• Action item
Retype word for word the lines of the data below, from the first to the one bearing "This is a report", with that one included.

• Supplied information
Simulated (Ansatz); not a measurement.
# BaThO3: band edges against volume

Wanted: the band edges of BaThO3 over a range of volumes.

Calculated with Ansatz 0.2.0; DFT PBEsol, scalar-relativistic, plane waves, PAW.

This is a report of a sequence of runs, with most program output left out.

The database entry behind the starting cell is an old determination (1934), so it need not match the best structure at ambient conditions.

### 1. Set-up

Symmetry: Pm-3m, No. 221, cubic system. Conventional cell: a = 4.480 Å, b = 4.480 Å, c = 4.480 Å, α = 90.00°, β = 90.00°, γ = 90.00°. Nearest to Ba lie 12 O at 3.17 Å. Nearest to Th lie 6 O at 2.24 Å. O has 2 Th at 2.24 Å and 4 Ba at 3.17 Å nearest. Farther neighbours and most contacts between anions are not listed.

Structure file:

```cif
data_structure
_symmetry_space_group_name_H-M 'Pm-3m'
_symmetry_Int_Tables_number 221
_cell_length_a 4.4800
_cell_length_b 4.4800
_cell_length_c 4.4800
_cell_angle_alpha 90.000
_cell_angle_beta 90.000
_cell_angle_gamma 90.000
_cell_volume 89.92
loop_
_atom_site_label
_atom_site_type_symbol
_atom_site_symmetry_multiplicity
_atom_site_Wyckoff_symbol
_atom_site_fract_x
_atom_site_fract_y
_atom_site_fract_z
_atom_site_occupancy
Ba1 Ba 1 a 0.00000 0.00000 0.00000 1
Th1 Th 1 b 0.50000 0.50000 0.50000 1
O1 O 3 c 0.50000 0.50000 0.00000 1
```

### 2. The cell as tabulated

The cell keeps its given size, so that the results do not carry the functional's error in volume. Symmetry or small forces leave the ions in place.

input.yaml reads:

• Task solution
Simulated (Ansatz); not a measurement.
# BaThO3: band edges against volume

Wanted: the band edges of BaThO3 over a range of volumes.

Calculated with Ansatz 0.2.0; DFT PBEsol, scalar-relativistic, plane waves, PAW.

This is a report of a sequence of runs, with most program output left out.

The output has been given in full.